━━━
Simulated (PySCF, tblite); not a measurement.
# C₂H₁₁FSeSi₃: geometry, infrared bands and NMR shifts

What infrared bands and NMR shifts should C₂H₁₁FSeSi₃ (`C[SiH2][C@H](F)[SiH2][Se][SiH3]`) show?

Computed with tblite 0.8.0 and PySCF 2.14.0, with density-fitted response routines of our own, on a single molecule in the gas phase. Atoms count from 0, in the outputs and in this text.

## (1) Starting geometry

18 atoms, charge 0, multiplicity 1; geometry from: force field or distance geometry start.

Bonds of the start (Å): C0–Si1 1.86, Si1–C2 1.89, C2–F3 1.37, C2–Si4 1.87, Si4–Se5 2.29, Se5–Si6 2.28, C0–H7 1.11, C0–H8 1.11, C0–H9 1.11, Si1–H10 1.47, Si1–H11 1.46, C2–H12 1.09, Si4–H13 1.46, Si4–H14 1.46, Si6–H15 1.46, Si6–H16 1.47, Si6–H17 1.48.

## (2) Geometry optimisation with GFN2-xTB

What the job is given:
━━━

#### Work task
Needed here are the exact lines from the start of the material through the line that contains "What infrared bands", and no others.

#### Reply
Simulated (PySCF, tblite); not a measurement.
# C₂H₁₁FSeSi₃: geometry, infrared bands and NMR shifts

What infrared bands and NMR shifts should C₂H₁₁FSeSi₃ (`C[SiH2][C@H](F)[SiH2][Se][SiH3]`) show?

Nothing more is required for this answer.